**Requirement:** Copy out the data below. Keep every word as it is.

**Given information:**
=== Begin Enclosure ===
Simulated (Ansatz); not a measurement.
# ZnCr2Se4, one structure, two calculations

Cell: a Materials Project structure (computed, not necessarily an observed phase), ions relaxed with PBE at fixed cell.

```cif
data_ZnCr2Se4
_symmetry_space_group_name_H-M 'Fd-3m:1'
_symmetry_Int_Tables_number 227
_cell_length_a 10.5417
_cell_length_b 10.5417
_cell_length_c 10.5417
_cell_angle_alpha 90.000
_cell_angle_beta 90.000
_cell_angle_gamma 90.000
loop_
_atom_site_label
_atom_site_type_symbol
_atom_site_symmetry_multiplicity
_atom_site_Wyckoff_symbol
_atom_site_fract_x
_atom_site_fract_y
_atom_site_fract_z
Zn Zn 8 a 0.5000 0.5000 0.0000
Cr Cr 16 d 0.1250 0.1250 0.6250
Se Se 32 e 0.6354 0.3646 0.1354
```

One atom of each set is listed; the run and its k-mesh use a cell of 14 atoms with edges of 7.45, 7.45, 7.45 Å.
=== End Enclosure ===

**Worked solution:**
Simulated (Ansatz); not a measurement.
# ZnCr2Se4, one structure, two calculations

Cell: a Materials Project structure (computed, not necessarily an observed phase), ions relaxed with PBE at fixed cell.

```cif
data_ZnCr2Se4
_symmetry_space_group_name_H-M 'Fd-3m:1'
_symmetry_Int_Tables_number 227
_cell_length_a 10.5417
_cell_length_b 10.5417
_cell_length_c 10.5417
_cell_angle_alpha 90.000
_cell_angle_beta 90.000
_cell_angle_gamma 90.000
loop_
_atom_site_label
_atom_site_type_symbol
_atom_site_symmetry_multiplicity
_atom_site_Wyckoff_symbol
_atom_site_fract_x
_atom_site_fract_y
_atom_site_fract_z
Zn Zn 8 a 0.5000 0.5000 0.0000
Cr Cr 16 d 0.1250 0.1250 0.6250
Se Se 32 e 0.6354 0.3646 0.1354
```

One atom of each set is listed; the run and its k-mesh use a cell of 14 atoms with edges of 7.45, 7.45, 7.45 Å.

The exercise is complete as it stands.